## Data excerpts
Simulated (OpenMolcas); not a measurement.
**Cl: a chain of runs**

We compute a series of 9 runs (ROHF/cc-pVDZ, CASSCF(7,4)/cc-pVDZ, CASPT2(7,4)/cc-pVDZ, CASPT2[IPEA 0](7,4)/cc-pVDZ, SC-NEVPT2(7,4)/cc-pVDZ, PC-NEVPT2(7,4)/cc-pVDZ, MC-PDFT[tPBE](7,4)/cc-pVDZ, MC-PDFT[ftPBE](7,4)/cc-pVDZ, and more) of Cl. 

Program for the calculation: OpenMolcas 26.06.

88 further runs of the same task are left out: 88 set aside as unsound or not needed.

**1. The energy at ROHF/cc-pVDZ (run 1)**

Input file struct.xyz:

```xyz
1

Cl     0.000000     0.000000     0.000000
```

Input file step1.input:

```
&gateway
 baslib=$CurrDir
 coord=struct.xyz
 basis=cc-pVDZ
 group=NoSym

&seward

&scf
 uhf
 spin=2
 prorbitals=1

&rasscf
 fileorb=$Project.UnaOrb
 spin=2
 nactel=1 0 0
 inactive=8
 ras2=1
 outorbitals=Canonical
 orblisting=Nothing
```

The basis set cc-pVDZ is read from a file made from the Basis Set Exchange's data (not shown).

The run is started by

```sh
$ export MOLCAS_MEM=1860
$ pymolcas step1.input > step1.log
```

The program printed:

## Activity
Repeat word for word every line from the start of the entries to the line holding "88 further runs", inclusive, and nothing else.

## Response area
Simulated (OpenMolcas); not a measurement.
**Cl: a chain of runs**

We compute a series of 9 runs (ROHF/cc-pVDZ, CASSCF(7,4)/cc-pVDZ, CASPT2(7,4)/cc-pVDZ, CASPT2[IPEA 0](7,4)/cc-pVDZ, SC-NEVPT2(7,4)/cc-pVDZ, PC-NEVPT2(7,4)/cc-pVDZ, MC-PDFT[tPBE](7,4)/cc-pVDZ, MC-PDFT[ftPBE](7,4)/cc-pVDZ, and more) of Cl. 

Program for the calculation: OpenMolcas 26.06.

88 further runs of the same task are left out: 88 set aside as unsound or not needed.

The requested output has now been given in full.